Brief: Could you retype every record below exactly as it appears?

Data listing:
----------

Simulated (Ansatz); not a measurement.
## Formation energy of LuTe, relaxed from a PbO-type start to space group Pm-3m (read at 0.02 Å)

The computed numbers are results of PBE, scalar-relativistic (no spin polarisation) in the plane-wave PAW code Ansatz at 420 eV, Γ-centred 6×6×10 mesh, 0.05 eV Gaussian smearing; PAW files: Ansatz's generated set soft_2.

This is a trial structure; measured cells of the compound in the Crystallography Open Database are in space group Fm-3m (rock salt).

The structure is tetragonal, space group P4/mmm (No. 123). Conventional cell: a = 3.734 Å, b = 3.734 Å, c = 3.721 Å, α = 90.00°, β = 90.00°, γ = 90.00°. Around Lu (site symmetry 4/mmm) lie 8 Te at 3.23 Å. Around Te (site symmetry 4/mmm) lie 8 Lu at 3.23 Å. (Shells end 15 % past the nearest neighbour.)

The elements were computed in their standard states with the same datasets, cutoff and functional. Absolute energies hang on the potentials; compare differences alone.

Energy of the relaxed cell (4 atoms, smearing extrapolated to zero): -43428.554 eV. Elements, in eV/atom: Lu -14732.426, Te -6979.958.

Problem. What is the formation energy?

----------

Task result:
Simulated (Ansatz); not a measurement.
## Formation energy of LuTe, relaxed from a PbO-type start to space group Pm-3m (read at 0.02 Å)

The computed numbers are results of PBE, scalar-relativistic (no spin polarisation) in the plane-wave PAW code Ansatz at 420 eV, Γ-centred 6×6×10 mesh, 0.05 eV Gaussian smearing; PAW files: Ansatz's generated set soft_2.

This is a trial structure; measured cells of the compound in the Crystallography Open Database are in space group Fm-3m (rock salt).

The structure is tetragonal, space group P4/mmm (No. 123). Conventional cell: a = 3.734 Å, b = 3.734 Å, c = 3.721 Å, α = 90.00°, β = 90.00°, γ = 90.00°. Around Lu (site symmetry 4/mmm) lie 8 Te at 3.23 Å. Around Te (site symmetry 4/mmm) lie 8 Lu at 3.23 Å. (Shells end 15 % past the nearest neighbour.)

The elements were computed in their standard states with the same datasets, cutoff and functional. Absolute energies hang on the potentials; compare differences alone.

Energy of the relaxed cell (4 atoms, smearing extrapolated to zero): -43428.554 eV. Elements, in eV/atom: Lu -14732.426, Te -6979.958.

Problem. What is the formation energy?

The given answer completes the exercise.